[[ Data shown open ]]

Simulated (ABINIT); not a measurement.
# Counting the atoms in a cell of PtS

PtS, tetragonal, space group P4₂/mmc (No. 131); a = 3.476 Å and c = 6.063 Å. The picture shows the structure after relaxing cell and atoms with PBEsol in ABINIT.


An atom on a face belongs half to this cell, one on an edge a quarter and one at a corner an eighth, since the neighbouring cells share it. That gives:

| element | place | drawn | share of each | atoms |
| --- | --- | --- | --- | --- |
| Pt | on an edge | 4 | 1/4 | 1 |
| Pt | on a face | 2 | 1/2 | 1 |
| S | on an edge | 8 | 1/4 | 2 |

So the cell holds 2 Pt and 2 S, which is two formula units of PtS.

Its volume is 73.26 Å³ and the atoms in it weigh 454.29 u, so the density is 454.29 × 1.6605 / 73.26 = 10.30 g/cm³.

[[ Data shown closed ]]

▶ [Work order]: Reproduce, please, the lines of the material from its first line down to the line containing "So the cell", keeping both ends and nothing beyond them.

▶ [Your response]:
Simulated (ABINIT); not a measurement.
# Counting the atoms in a cell of PtS

PtS, tetragonal, space group P4₂/mmc (No. 131); a = 3.476 Å and c = 6.063 Å. The picture shows the structure after relaxing cell and atoms with PBEsol in ABINIT.


An atom on a face belongs half to this cell, one on an edge a quarter and one at a corner an eighth, since the neighbouring cells share it. That gives:

| element | place | drawn | share of each | atoms |
| --- | --- | --- | --- | --- |
| Pt | on an edge | 4 | 1/4 | 1 |
| Pt | on a face | 2 | 1/2 | 1 |
| S | on an edge | 8 | 1/4 | 2 |

So the cell holds 2 Pt and 2 S, which is two formula units of PtS.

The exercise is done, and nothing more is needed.